## DATA TO EXAMINE
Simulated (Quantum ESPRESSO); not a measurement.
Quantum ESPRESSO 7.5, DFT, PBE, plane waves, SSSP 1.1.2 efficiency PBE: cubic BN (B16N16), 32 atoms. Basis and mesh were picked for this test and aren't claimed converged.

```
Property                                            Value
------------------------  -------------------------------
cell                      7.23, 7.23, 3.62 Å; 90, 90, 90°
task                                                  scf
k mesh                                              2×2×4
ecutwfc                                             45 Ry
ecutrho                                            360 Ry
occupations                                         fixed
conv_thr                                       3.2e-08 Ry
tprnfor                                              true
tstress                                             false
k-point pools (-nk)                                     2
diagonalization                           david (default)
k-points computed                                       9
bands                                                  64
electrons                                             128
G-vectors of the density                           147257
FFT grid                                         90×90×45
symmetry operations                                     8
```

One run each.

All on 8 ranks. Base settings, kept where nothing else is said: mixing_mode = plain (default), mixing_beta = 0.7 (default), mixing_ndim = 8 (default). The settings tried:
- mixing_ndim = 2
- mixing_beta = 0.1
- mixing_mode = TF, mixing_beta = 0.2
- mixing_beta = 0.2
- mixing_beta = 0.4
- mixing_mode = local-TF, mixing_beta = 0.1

## ACTION ITEM
Restate the full listing word for word, leaving out nothing.

## ANSWER AREA
Simulated (Quantum ESPRESSO); not a measurement.
Quantum ESPRESSO 7.5, DFT, PBE, plane waves, SSSP 1.1.2 efficiency PBE: cubic BN (B16N16), 32 atoms. Basis and mesh were picked for this test and aren't claimed converged.

```
Property                                            Value
------------------------  -------------------------------
cell                      7.23, 7.23, 3.62 Å; 90, 90, 90°
task                                                  scf
k mesh                                              2×2×4
ecutwfc                                             45 Ry
ecutrho                                            360 Ry
occupations                                         fixed
conv_thr                                       3.2e-08 Ry
tprnfor                                              true
tstress                                             false
k-point pools (-nk)                                     2
diagonalization                           david (default)
k-points computed                                       9
bands                                                  64
electrons                                             128
G-vectors of the density                           147257
FFT grid                                         90×90×45
symmetry operations                                     8
```

One run each.

All on 8 ranks. Base settings, kept where nothing else is said: mixing_mode = plain (default), mixing_beta = 0.7 (default), mixing_ndim = 8 (default). The settings tried:
- mixing_ndim = 2
- mixing_beta = 0.1
- mixing_mode = TF, mixing_beta = 0.2
- mixing_beta = 0.2
- mixing_beta = 0.4
- mixing_mode = local-TF, mixing_beta = 0.1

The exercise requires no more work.